* _TASK ITEM_
Your answer must be the records below, reproduced exactly.

*** Opening of DATASET EXTRACT ***
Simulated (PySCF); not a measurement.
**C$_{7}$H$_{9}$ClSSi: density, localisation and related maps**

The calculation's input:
*** Close of DATASET EXTRACT ***

* _WRITTEN SOLUTION_
Simulated (PySCF); not a measurement.
**C$_{7}$H$_{9}$ClSSi: density, localisation and related maps**

The calculation's input:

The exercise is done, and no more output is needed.